▶ [RECORDED DATA]:
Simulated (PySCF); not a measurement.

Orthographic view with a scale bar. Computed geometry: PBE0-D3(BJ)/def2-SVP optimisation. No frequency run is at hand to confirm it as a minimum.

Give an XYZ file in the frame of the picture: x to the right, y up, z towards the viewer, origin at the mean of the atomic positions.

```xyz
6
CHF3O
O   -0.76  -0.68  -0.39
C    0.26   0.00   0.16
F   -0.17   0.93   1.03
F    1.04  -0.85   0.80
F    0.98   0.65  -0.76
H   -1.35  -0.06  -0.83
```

▶ [TASK ITEM]: All lines from the first line of the listing above through the line containing "Orthographic view with" are to be retyped exactly. Leave out any other line.

▶ [TASK RESPONSE]:
Simulated (PySCF); not a measurement.

Orthographic view with a scale bar. Computed geometry: PBE0-D3(BJ)/def2-SVP optimisation. No frequency run is at hand to confirm it as a minimum.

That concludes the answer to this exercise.